▶ Exercise data:
_ _ _ _ _

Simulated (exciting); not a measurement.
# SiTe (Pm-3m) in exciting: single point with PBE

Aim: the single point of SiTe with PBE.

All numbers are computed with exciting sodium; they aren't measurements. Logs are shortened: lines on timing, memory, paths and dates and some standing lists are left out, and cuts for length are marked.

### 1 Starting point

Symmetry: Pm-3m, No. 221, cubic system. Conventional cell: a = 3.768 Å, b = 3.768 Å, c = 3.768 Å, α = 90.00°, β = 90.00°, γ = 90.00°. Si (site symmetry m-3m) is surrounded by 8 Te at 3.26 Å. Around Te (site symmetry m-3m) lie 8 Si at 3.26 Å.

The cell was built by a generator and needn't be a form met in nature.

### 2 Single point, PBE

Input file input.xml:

_ _ _ _ _

▶ Exercise: Only the lines from the beginning of the material above through the line with "Symmetry: Pm-3m, No." are wanted; extract them exactly.

▶ Result:
Simulated (exciting); not a measurement.
# SiTe (Pm-3m) in exciting: single point with PBE

Aim: the single point of SiTe with PBE.

All numbers are computed with exciting sodium; they aren't measurements. Logs are shortened: lines on timing, memory, paths and dates and some standing lists are left out, and cuts for length are marked.

### 1 Starting point

Symmetry: Pm-3m, No. 221, cubic system. Conventional cell: a = 3.768 Å, b = 3.768 Å, c = 3.768 Å, α = 90.00°, β = 90.00°, γ = 90.00°. Si (site symmetry m-3m) is surrounded by 8 Te at 3.26 Å. Around Te (site symmetry m-3m) lie 8 Si at 3.26 Å.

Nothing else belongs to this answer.